GIVEN RECORDS -
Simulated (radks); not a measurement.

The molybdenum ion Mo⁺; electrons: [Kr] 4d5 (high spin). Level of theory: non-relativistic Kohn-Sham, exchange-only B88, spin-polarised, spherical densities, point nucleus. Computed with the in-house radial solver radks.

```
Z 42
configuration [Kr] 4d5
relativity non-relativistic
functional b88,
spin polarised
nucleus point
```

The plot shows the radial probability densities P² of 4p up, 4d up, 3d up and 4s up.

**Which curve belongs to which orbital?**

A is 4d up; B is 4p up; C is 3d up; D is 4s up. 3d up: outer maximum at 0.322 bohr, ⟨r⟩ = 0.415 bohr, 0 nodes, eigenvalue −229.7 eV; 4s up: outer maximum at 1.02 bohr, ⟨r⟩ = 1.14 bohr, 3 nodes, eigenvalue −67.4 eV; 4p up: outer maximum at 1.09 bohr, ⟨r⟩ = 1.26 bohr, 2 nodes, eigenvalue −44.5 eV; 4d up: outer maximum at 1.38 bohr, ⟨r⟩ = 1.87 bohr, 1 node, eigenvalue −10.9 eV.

BRIEF - Could you return, word for word, only the lines running from the first line of the material above to the line that contains "to which orbital?**", inclusive?

RESPONSE AREA -
Simulated (radks); not a measurement.

The molybdenum ion Mo⁺; electrons: [Kr] 4d5 (high spin). Level of theory: non-relativistic Kohn-Sham, exchange-only B88, spin-polarised, spherical densities, point nucleus. Computed with the in-house radial solver radks.

```
Z 42
configuration [Kr] 4d5
relativity non-relativistic
functional b88,
spin polarised
nucleus point
```

The plot shows the radial probability densities P² of 4p up, 4d up, 3d up and 4s up.

**Which curve belongs to which orbital?**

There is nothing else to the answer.